### DATA RECORDS
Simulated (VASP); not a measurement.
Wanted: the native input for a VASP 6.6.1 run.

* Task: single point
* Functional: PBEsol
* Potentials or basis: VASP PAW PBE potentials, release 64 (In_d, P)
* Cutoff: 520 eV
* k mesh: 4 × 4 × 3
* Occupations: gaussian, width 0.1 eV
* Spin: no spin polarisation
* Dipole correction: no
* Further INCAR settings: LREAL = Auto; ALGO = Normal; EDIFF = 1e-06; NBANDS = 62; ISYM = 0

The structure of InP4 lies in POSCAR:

### WORK REQUEST
The data must be output in full, exactly as given.

### WORKED SOLUTION
Simulated (VASP); not a measurement.
Wanted: the native input for a VASP 6.6.1 run.

* Task: single point
* Functional: PBEsol
* Potentials or basis: VASP PAW PBE potentials, release 64 (In_d, P)
* Cutoff: 520 eV
* k mesh: 4 × 4 × 3
* Occupations: gaussian, width 0.1 eV
* Spin: no spin polarisation
* Dipole correction: no
* Further INCAR settings: LREAL = Auto; ALGO = Normal; EDIFF = 1e-06; NBANDS = 62; ISYM = 0

The structure of InP4 lies in POSCAR:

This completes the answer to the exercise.